→ Work request: Transcribe the records word for word, beginning with the first line and ending with the line that contains "3.76 | -0.11 |"; include nothing else.

* * * * * * * * *
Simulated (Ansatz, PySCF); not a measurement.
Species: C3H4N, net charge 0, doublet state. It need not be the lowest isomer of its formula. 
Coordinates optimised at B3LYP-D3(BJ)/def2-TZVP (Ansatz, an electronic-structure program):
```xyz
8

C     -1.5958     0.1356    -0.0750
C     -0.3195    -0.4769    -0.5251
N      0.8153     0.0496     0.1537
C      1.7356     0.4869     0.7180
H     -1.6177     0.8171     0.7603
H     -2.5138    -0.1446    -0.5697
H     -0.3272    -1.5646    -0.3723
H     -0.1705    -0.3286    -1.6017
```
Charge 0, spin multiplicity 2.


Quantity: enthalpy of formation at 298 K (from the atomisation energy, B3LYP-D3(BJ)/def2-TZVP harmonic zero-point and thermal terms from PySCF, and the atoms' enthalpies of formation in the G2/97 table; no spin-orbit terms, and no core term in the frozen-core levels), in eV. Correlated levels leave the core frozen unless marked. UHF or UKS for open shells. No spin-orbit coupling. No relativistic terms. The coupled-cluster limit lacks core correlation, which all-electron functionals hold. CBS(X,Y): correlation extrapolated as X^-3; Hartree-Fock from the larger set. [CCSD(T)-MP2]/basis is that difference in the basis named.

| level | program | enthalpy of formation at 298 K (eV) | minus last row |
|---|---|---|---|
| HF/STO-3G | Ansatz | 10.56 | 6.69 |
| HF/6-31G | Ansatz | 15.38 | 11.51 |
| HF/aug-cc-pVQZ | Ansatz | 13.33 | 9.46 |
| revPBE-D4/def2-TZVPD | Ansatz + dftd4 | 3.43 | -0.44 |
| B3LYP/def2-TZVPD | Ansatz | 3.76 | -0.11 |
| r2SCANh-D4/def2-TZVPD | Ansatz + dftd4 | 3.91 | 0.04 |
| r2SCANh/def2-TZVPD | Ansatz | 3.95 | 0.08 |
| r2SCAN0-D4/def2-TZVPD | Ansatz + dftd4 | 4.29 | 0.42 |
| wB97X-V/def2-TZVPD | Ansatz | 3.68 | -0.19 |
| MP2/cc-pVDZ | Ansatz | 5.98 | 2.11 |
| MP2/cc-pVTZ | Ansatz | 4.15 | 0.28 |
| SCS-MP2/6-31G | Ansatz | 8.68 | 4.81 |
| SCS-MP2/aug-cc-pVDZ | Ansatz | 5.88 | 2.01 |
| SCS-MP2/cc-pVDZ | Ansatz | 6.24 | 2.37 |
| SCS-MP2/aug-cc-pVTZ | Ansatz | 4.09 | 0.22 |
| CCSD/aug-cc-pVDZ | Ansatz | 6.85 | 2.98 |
* * * * * * * * *

→ Answer section:
Simulated (Ansatz, PySCF); not a measurement.
Species: C3H4N, net charge 0, doublet state. It need not be the lowest isomer of its formula. 
Coordinates optimised at B3LYP-D3(BJ)/def2-TZVP (Ansatz, an electronic-structure program):
```xyz
8

C     -1.5958     0.1356    -0.0750
C     -0.3195    -0.4769    -0.5251
N      0.8153     0.0496     0.1537
C      1.7356     0.4869     0.7180
H     -1.6177     0.8171     0.7603
H     -2.5138    -0.1446    -0.5697
H     -0.3272    -1.5646    -0.3723
H     -0.1705    -0.3286    -1.6017
```
Charge 0, spin multiplicity 2.


Quantity: enthalpy of formation at 298 K (from the atomisation energy, B3LYP-D3(BJ)/def2-TZVP harmonic zero-point and thermal terms from PySCF, and the atoms' enthalpies of formation in the G2/97 table; no spin-orbit terms, and no core term in the frozen-core levels), in eV. Correlated levels leave the core frozen unless marked. UHF or UKS for open shells. No spin-orbit coupling. No relativistic terms. The coupled-cluster limit lacks core correlation, which all-electron functionals hold. CBS(X,Y): correlation extrapolated as X^-3; Hartree-Fock from the larger set. [CCSD(T)-MP2]/basis is that difference in the basis named.

| level | program | enthalpy of formation at 298 K (eV) | minus last row |
|---|---|---|---|
| HF/STO-3G | Ansatz | 10.56 | 6.69 |
| HF/6-31G | Ansatz | 15.38 | 11.51 |
| HF/aug-cc-pVQZ | Ansatz | 13.33 | 9.46 |
| revPBE-D4/def2-TZVPD | Ansatz + dftd4 | 3.43 | -0.44 |
| B3LYP/def2-TZVPD | Ansatz | 3.76 | -0.11 |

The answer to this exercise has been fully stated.